:: GIVEN INFORMATION
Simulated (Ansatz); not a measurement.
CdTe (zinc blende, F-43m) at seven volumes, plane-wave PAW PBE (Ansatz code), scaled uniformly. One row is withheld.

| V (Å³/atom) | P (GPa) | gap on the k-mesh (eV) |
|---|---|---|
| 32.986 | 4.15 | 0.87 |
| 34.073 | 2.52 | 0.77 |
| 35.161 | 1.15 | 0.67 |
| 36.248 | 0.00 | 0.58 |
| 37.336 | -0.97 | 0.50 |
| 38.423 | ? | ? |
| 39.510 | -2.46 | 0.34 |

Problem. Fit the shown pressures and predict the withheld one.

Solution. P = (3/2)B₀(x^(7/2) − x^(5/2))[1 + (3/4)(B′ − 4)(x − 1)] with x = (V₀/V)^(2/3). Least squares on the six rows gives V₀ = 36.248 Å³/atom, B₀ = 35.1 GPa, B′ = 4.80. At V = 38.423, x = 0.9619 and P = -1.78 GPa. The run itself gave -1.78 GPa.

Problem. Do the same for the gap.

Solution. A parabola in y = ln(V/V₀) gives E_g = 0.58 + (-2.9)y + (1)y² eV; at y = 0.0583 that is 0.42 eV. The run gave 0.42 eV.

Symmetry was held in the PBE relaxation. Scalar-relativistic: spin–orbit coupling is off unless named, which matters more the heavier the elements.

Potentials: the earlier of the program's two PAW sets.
::::

Everything from the first line of the records above through the line containing "Symmetry was held" should be restated word for word; leave out all other lines.

Simulated (Ansatz); not a measurement.
CdTe (zinc blende, F-43m) at seven volumes, plane-wave PAW PBE (Ansatz code), scaled uniformly. One row is withheld.

| V (Å³/atom) | P (GPa) | gap on the k-mesh (eV) |
|---|---|---|
| 32.986 | 4.15 | 0.87 |
| 34.073 | 2.52 | 0.77 |
| 35.161 | 1.15 | 0.67 |
| 36.248 | 0.00 | 0.58 |
| 37.336 | -0.97 | 0.50 |
| 38.423 | ? | ? |
| 39.510 | -2.46 | 0.34 |

Problem. Fit the shown pressures and predict the withheld one.

Solution. P = (3/2)B₀(x^(7/2) − x^(5/2))[1 + (3/4)(B′ − 4)(x − 1)] with x = (V₀/V)^(2/3). Least squares on the six rows gives V₀ = 36.248 Å³/atom, B₀ = 35.1 GPa, B′ = 4.80. At V = 38.423, x = 0.9619 and P = -1.78 GPa. The run itself gave -1.78 GPa.

Problem. Do the same for the gap.

Solution. A parabola in y = ln(V/V₀) gives E_g = 0.58 + (-2.9)y + (1)y² eV; at y = 0.0583 that is 0.42 eV. The run gave 0.42 eV.

Symmetry was held in the PBE relaxation. Scalar-relativistic: spin–orbit coupling is off unless named, which matters more the heavier the elements.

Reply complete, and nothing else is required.